### Work instruction
Once the line containing "### 1 The molecule" has been copied, stop; copy every line before it exactly, beginning with the first line of the material below.

-------

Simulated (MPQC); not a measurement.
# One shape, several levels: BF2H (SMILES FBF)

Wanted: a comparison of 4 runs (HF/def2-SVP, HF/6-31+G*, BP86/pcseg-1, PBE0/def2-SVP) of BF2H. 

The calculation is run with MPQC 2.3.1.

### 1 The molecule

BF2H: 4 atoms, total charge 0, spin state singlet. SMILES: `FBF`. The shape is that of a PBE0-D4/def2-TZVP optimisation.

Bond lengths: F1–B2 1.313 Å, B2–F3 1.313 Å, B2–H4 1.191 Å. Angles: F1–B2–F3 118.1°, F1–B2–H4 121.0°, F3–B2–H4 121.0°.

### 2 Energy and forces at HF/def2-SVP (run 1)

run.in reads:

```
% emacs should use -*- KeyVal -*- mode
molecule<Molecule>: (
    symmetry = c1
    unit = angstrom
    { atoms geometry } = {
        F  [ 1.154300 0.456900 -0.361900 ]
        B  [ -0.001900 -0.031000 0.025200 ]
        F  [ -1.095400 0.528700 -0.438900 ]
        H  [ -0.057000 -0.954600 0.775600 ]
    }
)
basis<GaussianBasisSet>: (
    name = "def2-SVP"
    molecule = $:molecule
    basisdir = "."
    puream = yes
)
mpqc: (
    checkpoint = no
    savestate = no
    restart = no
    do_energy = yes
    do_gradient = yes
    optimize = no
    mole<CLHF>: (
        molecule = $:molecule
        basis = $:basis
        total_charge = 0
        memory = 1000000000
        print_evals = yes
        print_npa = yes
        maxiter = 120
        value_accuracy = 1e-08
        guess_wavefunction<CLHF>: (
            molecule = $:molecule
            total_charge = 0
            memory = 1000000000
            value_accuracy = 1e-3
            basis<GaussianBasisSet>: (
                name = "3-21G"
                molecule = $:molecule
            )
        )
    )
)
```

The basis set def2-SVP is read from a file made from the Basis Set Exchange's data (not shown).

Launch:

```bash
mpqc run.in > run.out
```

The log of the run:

-------

### Problem solution
Simulated (MPQC); not a measurement.
# One shape, several levels: BF2H (SMILES FBF)

Wanted: a comparison of 4 runs (HF/def2-SVP, HF/6-31+G*, BP86/pcseg-1, PBE0/def2-SVP) of BF2H. 

The calculation is run with MPQC 2.3.1.

### 1 The molecule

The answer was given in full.